# ENTRIES SHOWN:
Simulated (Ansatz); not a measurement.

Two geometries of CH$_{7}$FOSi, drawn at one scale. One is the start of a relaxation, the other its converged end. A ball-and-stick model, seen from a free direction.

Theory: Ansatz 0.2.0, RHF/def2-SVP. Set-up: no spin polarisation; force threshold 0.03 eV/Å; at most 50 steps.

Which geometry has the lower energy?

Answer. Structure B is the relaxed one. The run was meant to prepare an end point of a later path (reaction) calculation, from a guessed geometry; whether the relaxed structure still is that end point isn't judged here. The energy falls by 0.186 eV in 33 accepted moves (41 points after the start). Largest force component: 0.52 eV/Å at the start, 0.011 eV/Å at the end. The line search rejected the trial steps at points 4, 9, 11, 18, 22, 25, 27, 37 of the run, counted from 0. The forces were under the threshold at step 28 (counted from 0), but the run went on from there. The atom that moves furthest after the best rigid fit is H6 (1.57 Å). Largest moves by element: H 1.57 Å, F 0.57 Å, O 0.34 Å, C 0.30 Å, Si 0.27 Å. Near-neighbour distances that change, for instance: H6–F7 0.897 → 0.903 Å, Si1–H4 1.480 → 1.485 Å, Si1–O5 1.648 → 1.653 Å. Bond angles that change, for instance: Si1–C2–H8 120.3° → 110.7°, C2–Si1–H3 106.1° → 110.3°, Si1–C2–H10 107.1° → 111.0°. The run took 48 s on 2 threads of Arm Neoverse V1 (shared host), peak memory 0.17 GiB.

# ACTIVITY:
Reproduce the material above exactly, beginning at its first line and ending with the line that holds "Which geometry has the lower energy?". Include nothing else.

# TASK RESULT:
Simulated (Ansatz); not a measurement.

Two geometries of CH$_{7}$FOSi, drawn at one scale. One is the start of a relaxation, the other its converged end. A ball-and-stick model, seen from a free direction.

Theory: Ansatz 0.2.0, RHF/def2-SVP. Set-up: no spin polarisation; force threshold 0.03 eV/Å; at most 50 steps.

Which geometry has the lower energy?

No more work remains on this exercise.